TASK ITEM: Repeat each line of the material below without change.

INFORMATION SHOWN:
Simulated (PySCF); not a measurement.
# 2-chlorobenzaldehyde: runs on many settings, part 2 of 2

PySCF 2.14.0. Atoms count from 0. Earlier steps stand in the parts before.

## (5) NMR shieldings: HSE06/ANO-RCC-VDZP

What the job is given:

WRITTEN RESPONSE:
Simulated (PySCF); not a measurement.
# 2-chlorobenzaldehyde: runs on many settings, part 2 of 2

PySCF 2.14.0. Atoms count from 0. Earlier steps stand in the parts before.

## (5) NMR shieldings: HSE06/ANO-RCC-VDZP

What the job is given:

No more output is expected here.